━━━━━━━━━━━━━━━━
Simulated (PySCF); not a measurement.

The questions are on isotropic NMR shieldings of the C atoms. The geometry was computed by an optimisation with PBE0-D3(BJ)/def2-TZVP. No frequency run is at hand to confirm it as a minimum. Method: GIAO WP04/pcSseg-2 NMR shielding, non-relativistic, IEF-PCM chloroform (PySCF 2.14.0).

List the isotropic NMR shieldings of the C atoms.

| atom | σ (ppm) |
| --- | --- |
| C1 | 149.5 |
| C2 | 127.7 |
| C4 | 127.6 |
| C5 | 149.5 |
━━━━━━━━━━━━━━━━

> _Task item_:
Find where the line with "C1 | 149.5 |" sits in the material above, then copy exactly from it through the line with "C4 | 127.6 |". Add no other line.

> _Written reply_:
| C1 | 149.5 |
| C2 | 127.7 |
| C4 | 127.6 |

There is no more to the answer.